Retype, word for word, each line between the lines holding "CH₅NSSi (SMILES N=C([SiH3])S)." and "Where is the", inclusive, and leave the rest of the data alone.

%%

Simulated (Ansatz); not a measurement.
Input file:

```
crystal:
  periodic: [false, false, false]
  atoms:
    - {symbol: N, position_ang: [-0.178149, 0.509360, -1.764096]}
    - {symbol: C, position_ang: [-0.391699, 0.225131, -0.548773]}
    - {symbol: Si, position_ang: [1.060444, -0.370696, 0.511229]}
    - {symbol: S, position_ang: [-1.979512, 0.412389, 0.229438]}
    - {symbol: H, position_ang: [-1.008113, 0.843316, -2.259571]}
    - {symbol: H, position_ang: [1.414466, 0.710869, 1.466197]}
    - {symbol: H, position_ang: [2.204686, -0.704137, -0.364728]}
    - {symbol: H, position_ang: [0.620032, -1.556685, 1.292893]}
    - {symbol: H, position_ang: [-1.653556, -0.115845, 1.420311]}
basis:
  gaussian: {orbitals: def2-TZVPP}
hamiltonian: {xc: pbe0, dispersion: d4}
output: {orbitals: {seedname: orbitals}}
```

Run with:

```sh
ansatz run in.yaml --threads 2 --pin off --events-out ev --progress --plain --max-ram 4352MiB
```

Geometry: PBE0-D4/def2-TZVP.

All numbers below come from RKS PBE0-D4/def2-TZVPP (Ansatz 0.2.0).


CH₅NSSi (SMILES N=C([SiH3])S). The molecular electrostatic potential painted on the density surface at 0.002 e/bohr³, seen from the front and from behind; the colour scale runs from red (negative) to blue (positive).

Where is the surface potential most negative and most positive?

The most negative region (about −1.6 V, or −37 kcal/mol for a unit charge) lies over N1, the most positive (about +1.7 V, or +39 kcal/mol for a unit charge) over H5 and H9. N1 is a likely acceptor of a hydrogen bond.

%%

**Task answer:**
CH₅NSSi (SMILES N=C([SiH3])S). The molecular electrostatic potential painted on the density surface at 0.002 e/bohr³, seen from the front and from behind; the colour scale runs from red (negative) to blue (positive).

Where is the surface potential most negative and most positive?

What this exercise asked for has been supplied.